## Data section
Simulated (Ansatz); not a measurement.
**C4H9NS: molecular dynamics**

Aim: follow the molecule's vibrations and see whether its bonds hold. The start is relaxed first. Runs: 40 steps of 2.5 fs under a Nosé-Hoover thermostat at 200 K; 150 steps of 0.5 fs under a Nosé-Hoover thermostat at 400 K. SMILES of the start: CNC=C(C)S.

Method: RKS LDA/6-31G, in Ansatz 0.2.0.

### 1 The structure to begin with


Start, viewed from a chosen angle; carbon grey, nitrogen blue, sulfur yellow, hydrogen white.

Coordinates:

## Activity
The data should be written out again in full, exactly as it stands.

## Written reply
Simulated (Ansatz); not a measurement.
**C4H9NS: molecular dynamics**

Aim: follow the molecule's vibrations and see whether its bonds hold. The start is relaxed first. Runs: 40 steps of 2.5 fs under a Nosé-Hoover thermostat at 200 K; 150 steps of 0.5 fs under a Nosé-Hoover thermostat at 400 K. SMILES of the start: CNC=C(C)S.

Method: RKS LDA/6-31G, in Ansatz 0.2.0.

### 1 The structure to begin with


Start, viewed from a chosen angle; carbon grey, nitrogen blue, sulfur yellow, hydrogen white.

Coordinates:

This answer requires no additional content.